Stored data:
:::

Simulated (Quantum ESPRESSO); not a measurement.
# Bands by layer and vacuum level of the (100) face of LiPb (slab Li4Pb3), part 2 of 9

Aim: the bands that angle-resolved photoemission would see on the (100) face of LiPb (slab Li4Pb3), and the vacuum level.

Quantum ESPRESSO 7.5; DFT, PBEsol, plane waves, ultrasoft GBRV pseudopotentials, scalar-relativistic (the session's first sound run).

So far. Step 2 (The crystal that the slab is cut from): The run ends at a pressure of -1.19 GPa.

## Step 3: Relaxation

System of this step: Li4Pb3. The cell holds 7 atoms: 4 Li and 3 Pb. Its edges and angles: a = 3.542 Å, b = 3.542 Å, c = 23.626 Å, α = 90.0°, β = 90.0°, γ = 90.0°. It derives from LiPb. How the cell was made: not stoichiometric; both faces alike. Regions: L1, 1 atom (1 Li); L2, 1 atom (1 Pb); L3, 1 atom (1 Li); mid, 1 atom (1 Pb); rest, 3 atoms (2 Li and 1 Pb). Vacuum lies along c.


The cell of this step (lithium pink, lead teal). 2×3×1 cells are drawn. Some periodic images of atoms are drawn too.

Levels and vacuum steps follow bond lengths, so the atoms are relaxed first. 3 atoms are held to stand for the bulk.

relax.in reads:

:::

Assigned task: Reproduce exactly the lines above from the line with "The cell of" to the line with "Levels and vacuum", including both, and add nothing.

Problem solution:
The cell of this step (lithium pink, lead teal). 2×3×1 cells are drawn. Some periodic images of atoms are drawn too.

Levels and vacuum steps follow bond lengths, so the atoms are relaxed first. 3 atoms are held to stand for the bulk.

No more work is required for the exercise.